# REQUIREMENT
Repeat the entries exactly as they appear.

DATA EXTRACTS: Begin

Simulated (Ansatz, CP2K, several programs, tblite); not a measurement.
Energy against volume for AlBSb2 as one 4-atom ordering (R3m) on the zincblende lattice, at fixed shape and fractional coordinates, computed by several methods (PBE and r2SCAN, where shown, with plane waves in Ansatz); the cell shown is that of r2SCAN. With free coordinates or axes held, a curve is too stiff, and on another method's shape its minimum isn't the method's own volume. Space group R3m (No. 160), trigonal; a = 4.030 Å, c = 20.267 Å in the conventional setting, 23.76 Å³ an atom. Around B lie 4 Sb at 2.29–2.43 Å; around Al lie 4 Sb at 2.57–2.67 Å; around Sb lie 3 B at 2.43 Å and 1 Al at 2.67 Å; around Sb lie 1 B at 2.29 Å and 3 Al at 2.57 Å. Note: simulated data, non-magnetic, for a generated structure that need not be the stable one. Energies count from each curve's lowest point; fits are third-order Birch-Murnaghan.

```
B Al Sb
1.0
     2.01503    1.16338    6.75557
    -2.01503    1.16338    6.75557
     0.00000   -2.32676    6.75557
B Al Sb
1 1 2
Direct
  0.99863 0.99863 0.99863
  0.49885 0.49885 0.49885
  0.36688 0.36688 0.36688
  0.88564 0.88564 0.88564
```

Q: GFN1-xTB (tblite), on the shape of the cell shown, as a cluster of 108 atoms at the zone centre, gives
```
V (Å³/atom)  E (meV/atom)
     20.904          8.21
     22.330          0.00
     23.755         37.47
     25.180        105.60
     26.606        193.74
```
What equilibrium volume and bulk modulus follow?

DATA EXTRACTS: End

# RESULT
Simulated (Ansatz, CP2K, several programs, tblite); not a measurement.
Energy against volume for AlBSb2 as one 4-atom ordering (R3m) on the zincblende lattice, at fixed shape and fractional coordinates, computed by several methods (PBE and r2SCAN, where shown, with plane waves in Ansatz); the cell shown is that of r2SCAN. With free coordinates or axes held, a curve is too stiff, and on another method's shape its minimum isn't the method's own volume. Space group R3m (No. 160), trigonal; a = 4.030 Å, c = 20.267 Å in the conventional setting, 23.76 Å³ an atom. Around B lie 4 Sb at 2.29–2.43 Å; around Al lie 4 Sb at 2.57–2.67 Å; around Sb lie 3 B at 2.43 Å and 1 Al at 2.67 Å; around Sb lie 1 B at 2.29 Å and 3 Al at 2.57 Å. Note: simulated data, non-magnetic, for a generated structure that need not be the stable one. Energies count from each curve's lowest point; fits are third-order Birch-Murnaghan.

```
B Al Sb
1.0
     2.01503    1.16338    6.75557
    -2.01503    1.16338    6.75557
     0.00000   -2.32676    6.75557
B Al Sb
1 1 2
Direct
  0.99863 0.99863 0.99863
  0.49885 0.49885 0.49885
  0.36688 0.36688 0.36688
  0.88564 0.88564 0.88564
```

Q: GFN1-xTB (tblite), on the shape of the cell shown, as a cluster of 108 atoms at the zone centre, gives
```
V (Å³/atom)  E (meV/atom)
     20.904          8.21
     22.330          0.00
     23.755         37.47
     25.180        105.60
     26.606        193.74
```
What equilibrium volume and bulk modulus follow?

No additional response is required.